> Exercise: Beginning at the line containing "cutoff | 800 Ry |" in the material below and ending at the line containing "Worked out: A", return each line exactly and add nothing.

> Supplied records:
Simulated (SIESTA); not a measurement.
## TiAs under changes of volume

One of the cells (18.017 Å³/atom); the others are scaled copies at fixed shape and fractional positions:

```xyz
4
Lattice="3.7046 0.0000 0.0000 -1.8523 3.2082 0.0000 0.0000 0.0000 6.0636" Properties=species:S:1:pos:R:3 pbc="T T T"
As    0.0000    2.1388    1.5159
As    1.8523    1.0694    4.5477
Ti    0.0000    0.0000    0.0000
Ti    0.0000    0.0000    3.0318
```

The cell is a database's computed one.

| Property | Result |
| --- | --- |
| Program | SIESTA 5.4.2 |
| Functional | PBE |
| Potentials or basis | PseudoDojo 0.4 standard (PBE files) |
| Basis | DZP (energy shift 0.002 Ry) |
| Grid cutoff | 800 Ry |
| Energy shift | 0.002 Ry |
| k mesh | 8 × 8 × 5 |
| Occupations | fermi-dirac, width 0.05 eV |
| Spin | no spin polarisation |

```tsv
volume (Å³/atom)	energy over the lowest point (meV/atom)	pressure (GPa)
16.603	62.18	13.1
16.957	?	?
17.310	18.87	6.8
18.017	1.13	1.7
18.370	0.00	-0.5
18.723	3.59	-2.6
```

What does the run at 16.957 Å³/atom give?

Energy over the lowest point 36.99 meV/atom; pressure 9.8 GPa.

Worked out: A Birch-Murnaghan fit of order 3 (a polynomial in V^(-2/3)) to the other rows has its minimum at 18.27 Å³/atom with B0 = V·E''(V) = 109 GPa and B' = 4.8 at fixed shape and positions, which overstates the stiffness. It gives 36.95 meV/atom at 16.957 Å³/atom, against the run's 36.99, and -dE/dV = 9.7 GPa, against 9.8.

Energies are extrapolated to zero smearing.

> Written answer:
| Grid cutoff | 800 Ry |
| Energy shift | 0.002 Ry |
| k mesh | 8 × 8 × 5 |
| Occupations | fermi-dirac, width 0.05 eV |
| Spin | no spin polarisation |

```tsv
volume (Å³/atom)	energy over the lowest point (meV/atom)	pressure (GPa)
16.603	62.18	13.1
16.957	?	?
17.310	18.87	6.8
18.017	1.13	1.7
18.370	0.00	-0.5
18.723	3.59	-2.6
```

What does the run at 16.957 Å³/atom give?

Energy over the lowest point 36.99 meV/atom; pressure 9.8 GPa.

Worked out: A Birch-Murnaghan fit of order 3 (a polynomial in V^(-2/3)) to the other rows has its minimum at 18.27 Å³/atom with B0 = V·E''(V) = 109 GPa and B' = 4.8 at fixed shape and positions, which overstates the stiffness. It gives 36.95 meV/atom at 16.957 Å³/atom, against the run's 36.99, and -dE/dV = 9.7 GPa, against 9.8.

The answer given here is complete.